====== SUPPLIED RECORDS

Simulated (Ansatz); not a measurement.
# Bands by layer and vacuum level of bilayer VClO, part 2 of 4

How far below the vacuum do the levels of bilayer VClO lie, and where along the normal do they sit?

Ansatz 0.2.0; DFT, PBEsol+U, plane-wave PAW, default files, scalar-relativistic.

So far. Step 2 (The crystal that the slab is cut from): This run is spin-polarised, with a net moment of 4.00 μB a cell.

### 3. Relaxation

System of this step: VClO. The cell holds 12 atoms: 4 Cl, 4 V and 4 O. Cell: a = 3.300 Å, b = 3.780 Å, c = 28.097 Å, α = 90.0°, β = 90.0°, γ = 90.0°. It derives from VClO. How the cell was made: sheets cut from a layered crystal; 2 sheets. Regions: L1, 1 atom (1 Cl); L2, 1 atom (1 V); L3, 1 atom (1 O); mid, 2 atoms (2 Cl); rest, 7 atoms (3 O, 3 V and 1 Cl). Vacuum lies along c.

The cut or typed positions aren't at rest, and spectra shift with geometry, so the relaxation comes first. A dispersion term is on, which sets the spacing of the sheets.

============

WORK ORDER. Will you return exactly the lines above from the one with "# Bands by layer" down to the one with "System of this", counting both as part of the range?

EXERCISE RESPONSE.
# Bands by layer and vacuum level of bilayer VClO, part 2 of 4

How far below the vacuum do the levels of bilayer VClO lie, and where along the normal do they sit?

Ansatz 0.2.0; DFT, PBEsol+U, plane-wave PAW, default files, scalar-relativistic.

So far. Step 2 (The crystal that the slab is cut from): This run is spin-polarised, with a net moment of 4.00 μB a cell.

### 3. Relaxation

System of this step: VClO. The cell holds 12 atoms: 4 Cl, 4 V and 4 O. Cell: a = 3.300 Å, b = 3.780 Å, c = 28.097 Å, α = 90.0°, β = 90.0°, γ = 90.0°. It derives from VClO. How the cell was made: sheets cut from a layered crystal; 2 sheets. Regions: L1, 1 atom (1 Cl); L2, 1 atom (1 V); L3, 1 atom (1 O); mid, 2 atoms (2 Cl); rest, 7 atoms (3 O, 3 V and 1 Cl). Vacuum lies along c.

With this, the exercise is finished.